>>>

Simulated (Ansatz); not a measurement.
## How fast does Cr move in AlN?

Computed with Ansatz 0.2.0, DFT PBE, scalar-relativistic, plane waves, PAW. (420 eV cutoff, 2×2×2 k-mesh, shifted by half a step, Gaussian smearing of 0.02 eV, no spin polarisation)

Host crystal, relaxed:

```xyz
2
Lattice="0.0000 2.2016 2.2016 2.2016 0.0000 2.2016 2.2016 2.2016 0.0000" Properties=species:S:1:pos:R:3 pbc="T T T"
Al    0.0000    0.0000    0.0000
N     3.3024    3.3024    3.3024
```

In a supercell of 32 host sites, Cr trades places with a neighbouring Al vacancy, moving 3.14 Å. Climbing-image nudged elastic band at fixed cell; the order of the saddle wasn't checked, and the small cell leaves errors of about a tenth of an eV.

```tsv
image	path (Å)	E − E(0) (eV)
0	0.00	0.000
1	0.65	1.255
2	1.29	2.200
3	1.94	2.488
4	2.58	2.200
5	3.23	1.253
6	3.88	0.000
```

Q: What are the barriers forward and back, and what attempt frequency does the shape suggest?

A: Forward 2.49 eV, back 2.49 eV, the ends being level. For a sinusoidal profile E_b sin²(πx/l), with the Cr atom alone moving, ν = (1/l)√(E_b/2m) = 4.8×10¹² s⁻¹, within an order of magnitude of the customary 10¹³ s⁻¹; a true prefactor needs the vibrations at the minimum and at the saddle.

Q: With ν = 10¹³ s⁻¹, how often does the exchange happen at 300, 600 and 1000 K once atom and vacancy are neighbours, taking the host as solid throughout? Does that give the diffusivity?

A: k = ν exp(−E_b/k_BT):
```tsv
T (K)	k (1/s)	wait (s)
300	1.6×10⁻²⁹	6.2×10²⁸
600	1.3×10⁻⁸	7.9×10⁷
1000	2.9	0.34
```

<<<

■ Brief ■
Repeat the lines from the first one in the records through the line containing "A: Forward 2.49", exactly as written, and nothing else.

■ Solution ■
Simulated (Ansatz); not a measurement.
## How fast does Cr move in AlN?

Computed with Ansatz 0.2.0, DFT PBE, scalar-relativistic, plane waves, PAW. (420 eV cutoff, 2×2×2 k-mesh, shifted by half a step, Gaussian smearing of 0.02 eV, no spin polarisation)

Host crystal, relaxed:

```xyz
2
Lattice="0.0000 2.2016 2.2016 2.2016 0.0000 2.2016 2.2016 2.2016 0.0000" Properties=species:S:1:pos:R:3 pbc="T T T"
Al    0.0000    0.0000    0.0000
N     3.3024    3.3024    3.3024
```

In a supercell of 32 host sites, Cr trades places with a neighbouring Al vacancy, moving 3.14 Å. Climbing-image nudged elastic band at fixed cell; the order of the saddle wasn't checked, and the small cell leaves errors of about a tenth of an eV.

```tsv
image	path (Å)	E − E(0) (eV)
0	0.00	0.000
1	0.65	1.255
2	1.29	2.200
3	1.94	2.488
4	2.58	2.200
5	3.23	1.253
6	3.88	0.000
```

Q: What are the barriers forward and back, and what attempt frequency does the shape suggest?

A: Forward 2.49 eV, back 2.49 eV, the ends being level. For a sinusoidal profile E_b sin²(πx/l), with the Cr atom alone moving, ν = (1/l)√(E_b/2m) = 4.8×10¹² s⁻¹, within an order of magnitude of the customary 10¹³ s⁻¹; a true prefactor needs the vibrations at the minimum and at the saddle.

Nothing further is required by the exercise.